- Exercise
Up to and including the line with "## 10. Another k mesh, q mesh 2×2×2", copy the records below exactly from their first line.

- Source information
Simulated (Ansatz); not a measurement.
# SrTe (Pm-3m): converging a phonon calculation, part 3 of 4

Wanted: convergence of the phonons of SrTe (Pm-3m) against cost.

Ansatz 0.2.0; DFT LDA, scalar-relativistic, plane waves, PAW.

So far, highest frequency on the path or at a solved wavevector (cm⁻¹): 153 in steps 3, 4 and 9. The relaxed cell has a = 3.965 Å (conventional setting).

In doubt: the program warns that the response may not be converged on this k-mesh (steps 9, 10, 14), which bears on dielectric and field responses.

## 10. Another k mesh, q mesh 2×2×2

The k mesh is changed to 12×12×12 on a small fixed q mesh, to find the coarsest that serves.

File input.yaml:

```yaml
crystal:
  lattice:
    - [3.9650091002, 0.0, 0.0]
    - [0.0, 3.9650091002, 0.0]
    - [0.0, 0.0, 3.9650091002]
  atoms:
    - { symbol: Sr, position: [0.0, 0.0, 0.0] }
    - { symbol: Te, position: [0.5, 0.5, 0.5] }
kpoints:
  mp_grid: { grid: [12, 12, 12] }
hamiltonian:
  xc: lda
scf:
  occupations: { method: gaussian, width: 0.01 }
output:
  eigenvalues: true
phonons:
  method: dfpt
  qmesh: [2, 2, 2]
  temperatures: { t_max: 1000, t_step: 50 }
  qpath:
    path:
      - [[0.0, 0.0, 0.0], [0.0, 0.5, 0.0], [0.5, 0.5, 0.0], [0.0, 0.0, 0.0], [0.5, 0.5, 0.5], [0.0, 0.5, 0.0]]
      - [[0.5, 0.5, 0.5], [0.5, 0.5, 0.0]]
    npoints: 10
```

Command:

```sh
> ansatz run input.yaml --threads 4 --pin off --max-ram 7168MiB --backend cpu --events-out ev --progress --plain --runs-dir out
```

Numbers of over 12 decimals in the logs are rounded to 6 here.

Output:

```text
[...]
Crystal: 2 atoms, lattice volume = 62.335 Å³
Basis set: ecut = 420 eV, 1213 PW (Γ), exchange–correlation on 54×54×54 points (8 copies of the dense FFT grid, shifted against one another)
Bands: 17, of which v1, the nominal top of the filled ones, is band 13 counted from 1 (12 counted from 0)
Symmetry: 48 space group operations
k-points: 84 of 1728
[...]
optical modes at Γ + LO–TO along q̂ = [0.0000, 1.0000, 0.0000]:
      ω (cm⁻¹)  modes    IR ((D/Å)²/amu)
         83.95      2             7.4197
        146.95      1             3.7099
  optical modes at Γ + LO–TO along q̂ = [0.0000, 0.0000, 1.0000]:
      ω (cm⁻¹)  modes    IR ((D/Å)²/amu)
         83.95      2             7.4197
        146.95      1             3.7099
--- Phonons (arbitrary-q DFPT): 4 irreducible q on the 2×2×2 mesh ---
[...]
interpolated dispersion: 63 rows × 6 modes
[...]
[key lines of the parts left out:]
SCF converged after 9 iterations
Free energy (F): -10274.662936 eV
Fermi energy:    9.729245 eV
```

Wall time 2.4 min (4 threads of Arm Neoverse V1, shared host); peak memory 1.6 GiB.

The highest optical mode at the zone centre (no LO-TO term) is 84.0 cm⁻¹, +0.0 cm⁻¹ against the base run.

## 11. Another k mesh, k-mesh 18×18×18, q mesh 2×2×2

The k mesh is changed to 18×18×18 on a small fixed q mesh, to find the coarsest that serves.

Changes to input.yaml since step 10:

- Problem solution
Simulated (Ansatz); not a measurement.
# SrTe (Pm-3m): converging a phonon calculation, part 3 of 4

Wanted: convergence of the phonons of SrTe (Pm-3m) against cost.

Ansatz 0.2.0; DFT LDA, scalar-relativistic, plane waves, PAW.

So far, highest frequency on the path or at a solved wavevector (cm⁻¹): 153 in steps 3, 4 and 9. The relaxed cell has a = 3.965 Å (conventional setting).

In doubt: the program warns that the response may not be converged on this k-mesh (steps 9, 10, 14), which bears on dielectric and field responses.

## 10. Another k mesh, q mesh 2×2×2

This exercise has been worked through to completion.